⁂

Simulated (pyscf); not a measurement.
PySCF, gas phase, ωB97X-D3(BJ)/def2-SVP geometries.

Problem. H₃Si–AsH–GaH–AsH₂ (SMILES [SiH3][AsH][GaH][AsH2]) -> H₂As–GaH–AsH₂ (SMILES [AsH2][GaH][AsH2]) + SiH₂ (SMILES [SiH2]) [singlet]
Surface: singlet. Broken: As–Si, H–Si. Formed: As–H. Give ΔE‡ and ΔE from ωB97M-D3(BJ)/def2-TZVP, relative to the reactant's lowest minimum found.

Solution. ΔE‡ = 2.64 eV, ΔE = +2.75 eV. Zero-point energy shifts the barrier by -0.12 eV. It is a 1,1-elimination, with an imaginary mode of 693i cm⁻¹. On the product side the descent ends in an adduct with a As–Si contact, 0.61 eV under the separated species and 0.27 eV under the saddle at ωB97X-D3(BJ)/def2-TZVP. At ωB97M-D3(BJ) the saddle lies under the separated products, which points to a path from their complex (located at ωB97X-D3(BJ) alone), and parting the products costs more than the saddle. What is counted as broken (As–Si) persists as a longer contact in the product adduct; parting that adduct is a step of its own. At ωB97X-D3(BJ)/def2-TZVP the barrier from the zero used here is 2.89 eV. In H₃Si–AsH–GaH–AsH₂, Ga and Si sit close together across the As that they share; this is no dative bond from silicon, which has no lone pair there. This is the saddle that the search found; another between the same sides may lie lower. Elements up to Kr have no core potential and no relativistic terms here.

⁂

§ WORK REQUEST
Your answer should consist only of the lines above between the line holding "PySCF, gas phase, ωB97X-D3(BJ)/def2-SVP" and the line holding "Surface: singlet. Broken: As–Si, H–Si.", inclusive, each transcribed exactly.

§ WRITTEN RESPONSE
PySCF, gas phase, ωB97X-D3(BJ)/def2-SVP geometries.

Problem. H₃Si–AsH–GaH–AsH₂ (SMILES [SiH3][AsH][GaH][AsH2]) -> H₂As–GaH–AsH₂ (SMILES [AsH2][GaH][AsH2]) + SiH₂ (SMILES [SiH2]) [singlet]
Surface: singlet. Broken: As–Si, H–Si. Formed: As–H. Give ΔE‡ and ΔE from ωB97M-D3(BJ)/def2-TZVP, relative to the reactant's lowest minimum found.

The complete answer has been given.